#### DATASET CONTENT
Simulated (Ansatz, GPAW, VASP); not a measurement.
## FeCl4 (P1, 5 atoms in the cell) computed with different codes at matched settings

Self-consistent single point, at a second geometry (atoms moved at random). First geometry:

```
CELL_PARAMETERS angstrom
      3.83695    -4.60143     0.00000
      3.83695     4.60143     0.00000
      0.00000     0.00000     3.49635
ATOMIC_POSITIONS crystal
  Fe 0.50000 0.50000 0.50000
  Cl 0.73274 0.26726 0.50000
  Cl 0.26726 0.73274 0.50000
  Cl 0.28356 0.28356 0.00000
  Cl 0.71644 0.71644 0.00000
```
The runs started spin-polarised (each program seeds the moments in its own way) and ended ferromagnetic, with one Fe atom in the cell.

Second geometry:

#### WORK REQUEST
From the first record to the last, print each one exactly.

#### YOUR RESPONSE
Simulated (Ansatz, GPAW, VASP); not a measurement.
## FeCl4 (P1, 5 atoms in the cell) computed with different codes at matched settings

Self-consistent single point, at a second geometry (atoms moved at random). First geometry:

```
CELL_PARAMETERS angstrom
      3.83695    -4.60143     0.00000
      3.83695     4.60143     0.00000
      0.00000     0.00000     3.49635
ATOMIC_POSITIONS crystal
  Fe 0.50000 0.50000 0.50000
  Cl 0.73274 0.26726 0.50000
  Cl 0.26726 0.73274 0.50000
  Cl 0.28356 0.28356 0.00000
  Cl 0.71644 0.71644 0.00000
```
The runs started spin-polarised (each program seeds the moments in its own way) and ended ferromagnetic, with one Fe atom in the cell.

Second geometry:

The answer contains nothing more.